● **Provided data**:
══════════

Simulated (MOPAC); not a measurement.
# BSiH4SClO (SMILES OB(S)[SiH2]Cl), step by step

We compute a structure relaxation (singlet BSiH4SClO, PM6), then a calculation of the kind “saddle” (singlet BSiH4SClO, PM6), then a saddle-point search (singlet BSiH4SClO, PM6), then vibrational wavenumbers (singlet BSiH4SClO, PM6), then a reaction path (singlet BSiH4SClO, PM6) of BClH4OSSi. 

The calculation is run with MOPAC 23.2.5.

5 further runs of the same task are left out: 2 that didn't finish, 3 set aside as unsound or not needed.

══════════

● **Work request**:
The lines above are to be retyped exactly, with none omitted.

● **Task output**:
Simulated (MOPAC); not a measurement.
# BSiH4SClO (SMILES OB(S)[SiH2]Cl), step by step

We compute a structure relaxation (singlet BSiH4SClO, PM6), then a calculation of the kind “saddle” (singlet BSiH4SClO, PM6), then a saddle-point search (singlet BSiH4SClO, PM6), then vibrational wavenumbers (singlet BSiH4SClO, PM6), then a reaction path (singlet BSiH4SClO, PM6) of BClH4OSSi. 

The calculation is run with MOPAC 23.2.5.

5 further runs of the same task are left out: 2 that didn't finish, 3 set aside as unsound or not needed.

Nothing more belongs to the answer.